Start of Stored data

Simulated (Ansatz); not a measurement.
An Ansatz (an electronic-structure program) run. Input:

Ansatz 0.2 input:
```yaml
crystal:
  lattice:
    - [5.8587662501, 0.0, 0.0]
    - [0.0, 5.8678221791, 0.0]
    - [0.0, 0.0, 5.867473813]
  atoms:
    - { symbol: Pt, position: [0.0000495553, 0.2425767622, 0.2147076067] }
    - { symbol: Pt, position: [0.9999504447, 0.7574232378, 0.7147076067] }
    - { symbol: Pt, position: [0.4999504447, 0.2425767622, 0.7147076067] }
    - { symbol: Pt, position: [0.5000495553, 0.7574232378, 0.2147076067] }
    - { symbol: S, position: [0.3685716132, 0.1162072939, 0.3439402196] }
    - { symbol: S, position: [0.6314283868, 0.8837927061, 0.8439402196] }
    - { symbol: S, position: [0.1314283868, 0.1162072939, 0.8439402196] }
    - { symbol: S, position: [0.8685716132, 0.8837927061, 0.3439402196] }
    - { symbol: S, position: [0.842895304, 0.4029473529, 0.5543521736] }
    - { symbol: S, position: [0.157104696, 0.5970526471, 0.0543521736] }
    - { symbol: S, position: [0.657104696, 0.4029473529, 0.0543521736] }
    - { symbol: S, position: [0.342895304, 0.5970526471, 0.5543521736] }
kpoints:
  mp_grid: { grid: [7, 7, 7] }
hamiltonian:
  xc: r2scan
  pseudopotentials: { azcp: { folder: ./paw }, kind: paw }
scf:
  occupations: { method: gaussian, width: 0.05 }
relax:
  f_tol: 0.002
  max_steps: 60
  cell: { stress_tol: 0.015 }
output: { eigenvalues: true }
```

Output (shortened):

End of Stored data

Work request
Copy all of the entries above exactly as shown.

Task solution
Simulated (Ansatz); not a measurement.
An Ansatz (an electronic-structure program) run. Input:

Ansatz 0.2 input:
```yaml
crystal:
  lattice:
    - [5.8587662501, 0.0, 0.0]
    - [0.0, 5.8678221791, 0.0]
    - [0.0, 0.0, 5.867473813]
  atoms:
    - { symbol: Pt, position: [0.0000495553, 0.2425767622, 0.2147076067] }
    - { symbol: Pt, position: [0.9999504447, 0.7574232378, 0.7147076067] }
    - { symbol: Pt, position: [0.4999504447, 0.2425767622, 0.7147076067] }
    - { symbol: Pt, position: [0.5000495553, 0.7574232378, 0.2147076067] }
    - { symbol: S, position: [0.3685716132, 0.1162072939, 0.3439402196] }
    - { symbol: S, position: [0.6314283868, 0.8837927061, 0.8439402196] }
    - { symbol: S, position: [0.1314283868, 0.1162072939, 0.8439402196] }
    - { symbol: S, position: [0.8685716132, 0.8837927061, 0.3439402196] }
    - { symbol: S, position: [0.842895304, 0.4029473529, 0.5543521736] }
    - { symbol: S, position: [0.157104696, 0.5970526471, 0.0543521736] }
    - { symbol: S, position: [0.657104696, 0.4029473529, 0.0543521736] }
    - { symbol: S, position: [0.342895304, 0.5970526471, 0.5543521736] }
kpoints:
  mp_grid: { grid: [7, 7, 7] }
hamiltonian:
  xc: r2scan
  pseudopotentials: { azcp: { folder: ./paw }, kind: paw }
scf:
  occupations: { method: gaussian, width: 0.05 }
relax:
  f_tol: 0.002
  max_steps: 60
  cell: { stress_tol: 0.015 }
output: { eigenvalues: true }
```

Output (shortened):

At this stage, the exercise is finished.